ASSIGNMENT. Please repeat the records, word for word and without gaps.

--------------------

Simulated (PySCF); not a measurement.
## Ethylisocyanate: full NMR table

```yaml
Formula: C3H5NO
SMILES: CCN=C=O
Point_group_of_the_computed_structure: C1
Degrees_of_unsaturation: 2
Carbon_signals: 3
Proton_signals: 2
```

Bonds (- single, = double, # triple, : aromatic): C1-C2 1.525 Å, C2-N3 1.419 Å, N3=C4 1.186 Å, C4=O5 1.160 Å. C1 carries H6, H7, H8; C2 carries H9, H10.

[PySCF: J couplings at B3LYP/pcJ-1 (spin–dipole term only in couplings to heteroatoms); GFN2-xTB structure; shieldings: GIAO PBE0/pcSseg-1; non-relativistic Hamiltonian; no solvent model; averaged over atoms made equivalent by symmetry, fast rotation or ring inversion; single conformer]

--------------------

WORKED SOLUTION.
Simulated (PySCF); not a measurement.
## Ethylisocyanate: full NMR table

```yaml
Formula: C3H5NO
SMILES: CCN=C=O
Point_group_of_the_computed_structure: C1
Degrees_of_unsaturation: 2
Carbon_signals: 3
Proton_signals: 2
```

Bonds (- single, = double, # triple, : aromatic): C1-C2 1.525 Å, C2-N3 1.419 Å, N3=C4 1.186 Å, C4=O5 1.160 Å. C1 carries H6, H7, H8; C2 carries H9, H10.

[PySCF: J couplings at B3LYP/pcJ-1 (spin–dipole term only in couplings to heteroatoms); GFN2-xTB structure; shieldings: GIAO PBE0/pcSseg-1; non-relativistic Hamiltonian; no solvent model; averaged over atoms made equivalent by symmetry, fast rotation or ring inversion; single conformer]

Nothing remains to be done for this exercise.